#### Information given
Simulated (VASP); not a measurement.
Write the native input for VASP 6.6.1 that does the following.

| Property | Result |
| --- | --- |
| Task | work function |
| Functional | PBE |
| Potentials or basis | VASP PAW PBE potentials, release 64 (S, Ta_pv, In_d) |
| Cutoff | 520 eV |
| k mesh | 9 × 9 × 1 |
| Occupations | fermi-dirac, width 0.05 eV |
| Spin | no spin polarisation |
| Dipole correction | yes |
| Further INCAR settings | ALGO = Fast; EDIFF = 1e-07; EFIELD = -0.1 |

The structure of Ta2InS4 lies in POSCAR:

#### Required action
Output all of the material exactly.

#### Worked solution
Simulated (VASP); not a measurement.
Write the native input for VASP 6.6.1 that does the following.

| Property | Result |
| --- | --- |
| Task | work function |
| Functional | PBE |
| Potentials or basis | VASP PAW PBE potentials, release 64 (S, Ta_pv, In_d) |
| Cutoff | 520 eV |
| k mesh | 9 × 9 × 1 |
| Occupations | fermi-dirac, width 0.05 eV |
| Spin | no spin polarisation |
| Dipole correction | yes |
| Further INCAR settings | ALGO = Fast; EDIFF = 1e-07; EFIELD = -0.1 |

The structure of Ta2InS4 lies in POSCAR:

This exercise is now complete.